Data excerpts:
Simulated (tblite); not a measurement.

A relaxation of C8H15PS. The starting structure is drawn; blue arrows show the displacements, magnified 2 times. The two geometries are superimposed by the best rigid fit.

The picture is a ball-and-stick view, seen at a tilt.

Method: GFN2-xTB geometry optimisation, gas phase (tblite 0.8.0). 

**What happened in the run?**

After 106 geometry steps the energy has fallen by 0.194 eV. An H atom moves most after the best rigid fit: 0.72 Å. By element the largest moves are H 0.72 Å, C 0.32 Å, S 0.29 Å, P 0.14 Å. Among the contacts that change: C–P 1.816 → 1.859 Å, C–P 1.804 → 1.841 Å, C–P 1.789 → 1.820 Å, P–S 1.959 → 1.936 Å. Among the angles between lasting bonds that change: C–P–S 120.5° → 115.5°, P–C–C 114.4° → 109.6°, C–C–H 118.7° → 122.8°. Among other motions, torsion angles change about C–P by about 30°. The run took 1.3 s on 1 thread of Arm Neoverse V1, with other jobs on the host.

Work task: From the top of the material above, please transcribe each line exactly. Include the line with "The picture is" and end there.

Task result:
Simulated (tblite); not a measurement.

A relaxation of C8H15PS. The starting structure is drawn; blue arrows show the displacements, magnified 2 times. The two geometries are superimposed by the best rigid fit.

The picture is a ball-and-stick view, seen at a tilt.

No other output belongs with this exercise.